▸ BRIEF
Please keep to the lines below from the one with "One way to write" through the one with "Caveat: the PAW", and restate them word for word, ends included.

'''

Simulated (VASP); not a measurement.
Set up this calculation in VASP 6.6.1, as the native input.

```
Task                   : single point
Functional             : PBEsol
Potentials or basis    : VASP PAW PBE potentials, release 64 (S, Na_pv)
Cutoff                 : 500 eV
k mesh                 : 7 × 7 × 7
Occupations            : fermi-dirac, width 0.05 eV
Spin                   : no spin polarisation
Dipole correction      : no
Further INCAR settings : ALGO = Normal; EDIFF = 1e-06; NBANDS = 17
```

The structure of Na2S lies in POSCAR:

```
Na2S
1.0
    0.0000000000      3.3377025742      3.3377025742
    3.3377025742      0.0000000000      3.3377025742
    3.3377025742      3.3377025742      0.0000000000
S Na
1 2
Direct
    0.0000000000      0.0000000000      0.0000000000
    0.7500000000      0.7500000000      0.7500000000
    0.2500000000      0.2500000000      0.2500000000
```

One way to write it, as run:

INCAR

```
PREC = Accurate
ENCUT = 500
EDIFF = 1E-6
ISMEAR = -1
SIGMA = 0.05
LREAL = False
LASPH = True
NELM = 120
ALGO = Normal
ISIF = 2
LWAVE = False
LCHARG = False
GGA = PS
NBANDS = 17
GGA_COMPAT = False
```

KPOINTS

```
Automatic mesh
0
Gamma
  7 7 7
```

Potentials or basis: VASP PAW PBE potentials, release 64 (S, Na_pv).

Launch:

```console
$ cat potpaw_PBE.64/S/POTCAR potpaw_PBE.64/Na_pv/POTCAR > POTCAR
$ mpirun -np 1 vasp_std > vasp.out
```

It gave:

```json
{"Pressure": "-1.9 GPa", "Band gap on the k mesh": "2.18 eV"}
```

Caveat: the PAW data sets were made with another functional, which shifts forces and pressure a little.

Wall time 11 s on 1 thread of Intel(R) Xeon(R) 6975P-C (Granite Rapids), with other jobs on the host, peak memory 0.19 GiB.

'''

▸ PROBLEM SOLUTION
One way to write it, as run:

INCAR

```
PREC = Accurate
ENCUT = 500
EDIFF = 1E-6
ISMEAR = -1
SIGMA = 0.05
LREAL = False
LASPH = True
NELM = 120
ALGO = Normal
ISIF = 2
LWAVE = False
LCHARG = False
GGA = PS
NBANDS = 17
GGA_COMPAT = False
```

KPOINTS

```
Automatic mesh
0
Gamma
  7 7 7
```

Potentials or basis: VASP PAW PBE potentials, release 64 (S, Na_pv).

Launch:

```console
$ cat potpaw_PBE.64/S/POTCAR potpaw_PBE.64/Na_pv/POTCAR > POTCAR
$ mpirun -np 1 vasp_std > vasp.out
```

It gave:

```json
{"Pressure": "-1.9 GPa", "Band gap on the k mesh": "2.18 eV"}
```

Caveat: the PAW data sets were made with another functional, which shifts forces and pressure a little.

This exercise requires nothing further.